....

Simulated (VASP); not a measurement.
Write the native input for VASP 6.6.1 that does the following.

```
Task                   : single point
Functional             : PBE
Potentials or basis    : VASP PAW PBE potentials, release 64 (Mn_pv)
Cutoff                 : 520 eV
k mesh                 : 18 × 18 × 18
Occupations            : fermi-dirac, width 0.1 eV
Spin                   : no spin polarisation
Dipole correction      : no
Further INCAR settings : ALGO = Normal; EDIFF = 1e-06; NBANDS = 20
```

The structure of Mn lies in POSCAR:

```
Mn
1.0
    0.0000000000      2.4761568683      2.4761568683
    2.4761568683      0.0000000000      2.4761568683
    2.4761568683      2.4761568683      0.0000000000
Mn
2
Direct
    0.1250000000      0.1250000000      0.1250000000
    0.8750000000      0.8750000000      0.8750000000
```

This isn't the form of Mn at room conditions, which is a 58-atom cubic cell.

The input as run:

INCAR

....

Above are the entries; repeat their lines exactly, from the first through the one that contains "The input as".

Simulated (VASP); not a measurement.
Write the native input for VASP 6.6.1 that does the following.

```
Task                   : single point
Functional             : PBE
Potentials or basis    : VASP PAW PBE potentials, release 64 (Mn_pv)
Cutoff                 : 520 eV
k mesh                 : 18 × 18 × 18
Occupations            : fermi-dirac, width 0.1 eV
Spin                   : no spin polarisation
Dipole correction      : no
Further INCAR settings : ALGO = Normal; EDIFF = 1e-06; NBANDS = 20
```

The structure of Mn lies in POSCAR:

```
Mn
1.0
    0.0000000000      2.4761568683      2.4761568683
    2.4761568683      0.0000000000      2.4761568683
    2.4761568683      2.4761568683      0.0000000000
Mn
2
Direct
    0.1250000000      0.1250000000      0.1250000000
    0.8750000000      0.8750000000      0.8750000000
```

This isn't the form of Mn at room conditions, which is a 58-atom cubic cell.

The input as run:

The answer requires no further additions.